* EXTRACTED ENTRIES
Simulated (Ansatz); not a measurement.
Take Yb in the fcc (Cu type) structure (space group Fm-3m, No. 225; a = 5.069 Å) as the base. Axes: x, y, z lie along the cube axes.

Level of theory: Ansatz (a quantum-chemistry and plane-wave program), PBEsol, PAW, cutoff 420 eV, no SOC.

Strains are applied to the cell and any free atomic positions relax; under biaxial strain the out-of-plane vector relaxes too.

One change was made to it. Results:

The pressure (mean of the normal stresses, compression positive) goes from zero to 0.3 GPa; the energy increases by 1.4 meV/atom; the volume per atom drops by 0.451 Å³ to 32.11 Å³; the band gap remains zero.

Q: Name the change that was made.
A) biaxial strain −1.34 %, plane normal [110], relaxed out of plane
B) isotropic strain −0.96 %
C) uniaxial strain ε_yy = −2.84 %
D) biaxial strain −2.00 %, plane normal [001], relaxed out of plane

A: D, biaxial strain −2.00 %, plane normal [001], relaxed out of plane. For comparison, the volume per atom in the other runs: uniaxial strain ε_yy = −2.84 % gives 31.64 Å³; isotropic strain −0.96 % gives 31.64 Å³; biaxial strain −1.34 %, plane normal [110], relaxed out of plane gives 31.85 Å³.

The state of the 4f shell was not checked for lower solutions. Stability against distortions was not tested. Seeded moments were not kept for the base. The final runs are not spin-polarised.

* REQUIRED ACTION
Please reproduce, exactly as they appear above, the lines from the line containing "Level of theory: Ansatz" up to and including the line containing "A: D, biaxial".

* YOUR SOLUTION
Level of theory: Ansatz (a quantum-chemistry and plane-wave program), PBEsol, PAW, cutoff 420 eV, no SOC.

Strains are applied to the cell and any free atomic positions relax; under biaxial strain the out-of-plane vector relaxes too.

One change was made to it. Results:

The pressure (mean of the normal stresses, compression positive) goes from zero to 0.3 GPa; the energy increases by 1.4 meV/atom; the volume per atom drops by 0.451 Å³ to 32.11 Å³; the band gap remains zero.

Q: Name the change that was made.
A) biaxial strain −1.34 %, plane normal [110], relaxed out of plane
B) isotropic strain −0.96 %
C) uniaxial strain ε_yy = −2.84 %
D) biaxial strain −2.00 %, plane normal [001], relaxed out of plane

A: D, biaxial strain −2.00 %, plane normal [001], relaxed out of plane. For comparison, the volume per atom in the other runs: uniaxial strain ε_yy = −2.84 % gives 31.64 Å³; isotropic strain −0.96 % gives 31.64 Å³; biaxial strain −1.34 %, plane normal [110], relaxed out of plane gives 31.85 Å³.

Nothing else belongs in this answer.